• [Work request]:
In the listing below, the line containing "The structure was" marks the end; copy exactly every line from the first through that one.

───── Record set
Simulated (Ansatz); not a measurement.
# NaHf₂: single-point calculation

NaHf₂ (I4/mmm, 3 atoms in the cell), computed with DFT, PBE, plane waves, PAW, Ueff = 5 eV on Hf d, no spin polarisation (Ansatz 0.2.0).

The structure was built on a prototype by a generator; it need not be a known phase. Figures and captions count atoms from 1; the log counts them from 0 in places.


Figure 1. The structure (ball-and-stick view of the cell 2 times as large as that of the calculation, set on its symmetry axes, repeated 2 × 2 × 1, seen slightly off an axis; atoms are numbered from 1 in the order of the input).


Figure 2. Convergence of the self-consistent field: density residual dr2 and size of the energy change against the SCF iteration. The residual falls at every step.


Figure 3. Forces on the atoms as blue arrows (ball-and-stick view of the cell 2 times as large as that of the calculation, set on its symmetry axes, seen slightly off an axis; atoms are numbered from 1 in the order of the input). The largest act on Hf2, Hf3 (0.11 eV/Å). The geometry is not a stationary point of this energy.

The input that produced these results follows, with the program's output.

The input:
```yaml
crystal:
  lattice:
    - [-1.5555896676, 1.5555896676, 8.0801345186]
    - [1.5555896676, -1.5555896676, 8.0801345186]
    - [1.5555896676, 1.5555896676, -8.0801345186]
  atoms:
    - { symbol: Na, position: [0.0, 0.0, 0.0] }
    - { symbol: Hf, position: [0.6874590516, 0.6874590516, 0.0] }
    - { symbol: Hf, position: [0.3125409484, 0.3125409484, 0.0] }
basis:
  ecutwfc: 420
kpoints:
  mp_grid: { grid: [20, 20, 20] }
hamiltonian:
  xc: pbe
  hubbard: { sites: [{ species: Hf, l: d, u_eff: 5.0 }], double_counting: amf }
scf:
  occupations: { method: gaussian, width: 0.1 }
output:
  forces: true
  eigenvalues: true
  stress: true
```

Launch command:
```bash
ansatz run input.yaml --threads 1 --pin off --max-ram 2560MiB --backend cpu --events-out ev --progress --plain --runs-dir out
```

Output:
──────────

• [Response area]:
Simulated (Ansatz); not a measurement.
# NaHf₂: single-point calculation

NaHf₂ (I4/mmm, 3 atoms in the cell), computed with DFT, PBE, plane waves, PAW, Ueff = 5 eV on Hf d, no spin polarisation (Ansatz 0.2.0).

The structure was built on a prototype by a generator; it need not be a known phase. Figures and captions count atoms from 1; the log counts them from 0 in places.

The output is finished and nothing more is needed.